Work instruction> In the entries below, find the line with "0.84 | -0.010 |" and print exactly every line from there up to and including the line with "Atom by atom", with no other lines.

Extracted material section start

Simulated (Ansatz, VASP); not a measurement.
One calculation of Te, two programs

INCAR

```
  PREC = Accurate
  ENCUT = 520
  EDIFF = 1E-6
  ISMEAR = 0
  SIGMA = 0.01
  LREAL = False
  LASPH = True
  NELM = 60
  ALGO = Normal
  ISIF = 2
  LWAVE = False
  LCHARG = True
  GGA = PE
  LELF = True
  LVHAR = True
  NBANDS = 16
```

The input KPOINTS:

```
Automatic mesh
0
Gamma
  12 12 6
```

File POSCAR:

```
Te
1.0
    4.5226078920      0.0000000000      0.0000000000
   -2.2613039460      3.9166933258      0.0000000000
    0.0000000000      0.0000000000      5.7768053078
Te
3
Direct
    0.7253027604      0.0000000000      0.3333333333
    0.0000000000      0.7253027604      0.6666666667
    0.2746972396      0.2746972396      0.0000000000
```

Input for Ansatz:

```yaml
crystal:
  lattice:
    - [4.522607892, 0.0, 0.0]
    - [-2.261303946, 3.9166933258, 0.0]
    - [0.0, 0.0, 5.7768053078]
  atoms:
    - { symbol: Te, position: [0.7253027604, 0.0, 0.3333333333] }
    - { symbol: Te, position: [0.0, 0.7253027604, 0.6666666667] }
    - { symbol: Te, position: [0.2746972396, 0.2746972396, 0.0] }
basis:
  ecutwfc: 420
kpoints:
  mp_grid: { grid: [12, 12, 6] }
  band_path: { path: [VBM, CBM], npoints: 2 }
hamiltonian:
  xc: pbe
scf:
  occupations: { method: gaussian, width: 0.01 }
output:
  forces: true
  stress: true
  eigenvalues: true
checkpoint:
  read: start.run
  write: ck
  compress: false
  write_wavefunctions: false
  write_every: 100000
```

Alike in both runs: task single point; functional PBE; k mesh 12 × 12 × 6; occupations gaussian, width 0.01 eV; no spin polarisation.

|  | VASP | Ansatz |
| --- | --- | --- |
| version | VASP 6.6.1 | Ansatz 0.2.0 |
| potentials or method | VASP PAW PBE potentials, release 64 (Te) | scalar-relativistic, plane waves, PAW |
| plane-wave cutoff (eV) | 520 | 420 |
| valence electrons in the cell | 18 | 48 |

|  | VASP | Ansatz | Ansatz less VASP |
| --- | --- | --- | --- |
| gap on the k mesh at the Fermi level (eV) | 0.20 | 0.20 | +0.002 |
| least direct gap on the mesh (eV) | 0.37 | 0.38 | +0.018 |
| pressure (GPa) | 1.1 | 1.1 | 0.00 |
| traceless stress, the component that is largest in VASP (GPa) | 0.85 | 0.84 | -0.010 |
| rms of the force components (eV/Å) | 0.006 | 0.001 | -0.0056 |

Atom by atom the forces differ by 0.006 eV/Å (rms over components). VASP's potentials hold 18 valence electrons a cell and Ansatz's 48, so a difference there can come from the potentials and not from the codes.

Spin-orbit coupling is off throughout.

Extracted material section end

Answer area>
| traceless stress, the component that is largest in VASP (GPa) | 0.85 | 0.84 | -0.010 |
| rms of the force components (eV/Å) | 0.006 | 0.001 | -0.0056 |

Atom by atom the forces differ by 0.006 eV/Å (rms over components). VASP's potentials hold 18 valence electrons a cell and Ansatz's 48, so a difference there can come from the potentials and not from the codes.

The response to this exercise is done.